* [WORK REQUEST]:
The records below should be copied in full, exactly as shown.

——

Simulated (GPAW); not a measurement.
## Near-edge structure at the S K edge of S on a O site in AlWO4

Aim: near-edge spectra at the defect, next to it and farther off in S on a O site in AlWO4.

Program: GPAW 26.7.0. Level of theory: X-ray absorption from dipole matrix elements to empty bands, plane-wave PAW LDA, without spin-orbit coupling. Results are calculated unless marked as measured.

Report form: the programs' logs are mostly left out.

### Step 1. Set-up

——

* [RESPONSE AREA]:
Simulated (GPAW); not a measurement.
## Near-edge structure at the S K edge of S on a O site in AlWO4

Aim: near-edge spectra at the defect, next to it and farther off in S on a O site in AlWO4.

Program: GPAW 26.7.0. Level of theory: X-ray absorption from dipole matrix elements to empty bands, plane-wave PAW LDA, without spin-orbit coupling. Results are calculated unless marked as measured.

Report form: the programs' logs are mostly left out.

### Step 1. Set-up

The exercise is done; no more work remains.